=== Begin Enclosure ===

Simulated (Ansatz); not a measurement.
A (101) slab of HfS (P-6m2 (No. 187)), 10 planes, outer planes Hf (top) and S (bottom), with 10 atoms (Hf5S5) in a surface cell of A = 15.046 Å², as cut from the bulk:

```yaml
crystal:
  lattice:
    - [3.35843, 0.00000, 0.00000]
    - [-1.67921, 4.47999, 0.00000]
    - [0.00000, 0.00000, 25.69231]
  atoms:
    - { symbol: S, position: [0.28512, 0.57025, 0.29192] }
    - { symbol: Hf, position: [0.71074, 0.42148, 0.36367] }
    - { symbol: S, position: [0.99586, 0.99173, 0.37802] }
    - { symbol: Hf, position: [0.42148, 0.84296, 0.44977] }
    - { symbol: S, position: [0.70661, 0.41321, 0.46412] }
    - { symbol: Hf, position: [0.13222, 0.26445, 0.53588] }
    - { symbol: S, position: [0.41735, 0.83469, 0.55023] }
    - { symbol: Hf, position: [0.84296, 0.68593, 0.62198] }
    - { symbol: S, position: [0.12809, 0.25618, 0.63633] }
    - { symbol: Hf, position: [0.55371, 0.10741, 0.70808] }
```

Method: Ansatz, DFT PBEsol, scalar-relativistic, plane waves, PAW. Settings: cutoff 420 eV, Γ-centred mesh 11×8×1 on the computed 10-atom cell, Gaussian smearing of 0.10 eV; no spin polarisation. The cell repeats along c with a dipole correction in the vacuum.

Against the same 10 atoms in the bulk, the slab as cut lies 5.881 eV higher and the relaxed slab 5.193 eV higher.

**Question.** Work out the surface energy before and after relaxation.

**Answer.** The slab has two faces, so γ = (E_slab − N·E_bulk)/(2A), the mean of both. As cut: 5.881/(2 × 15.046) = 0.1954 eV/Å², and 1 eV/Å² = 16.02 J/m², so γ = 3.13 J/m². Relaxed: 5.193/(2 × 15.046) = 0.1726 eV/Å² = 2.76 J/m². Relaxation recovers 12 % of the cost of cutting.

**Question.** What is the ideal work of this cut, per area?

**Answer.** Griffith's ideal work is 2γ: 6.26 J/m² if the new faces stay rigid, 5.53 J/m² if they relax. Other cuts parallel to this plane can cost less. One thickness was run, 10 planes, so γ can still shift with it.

=== End Enclosure ===

→ **WORK ORDER**: Reproduce verbatim only the segment of the listing bounded by the line containing "and after relaxation." and the line containing "cut, per area?", with both boundary lines included.

→ **RESPONSE**:
**Question.** Work out the surface energy before and after relaxation.

**Answer.** The slab has two faces, so γ = (E_slab − N·E_bulk)/(2A), the mean of both. As cut: 5.881/(2 × 15.046) = 0.1954 eV/Å², and 1 eV/Å² = 16.02 J/m², so γ = 3.13 J/m². Relaxed: 5.193/(2 × 15.046) = 0.1726 eV/Å² = 2.76 J/m². Relaxation recovers 12 % of the cost of cutting.

**Question.** What is the ideal work of this cut, per area?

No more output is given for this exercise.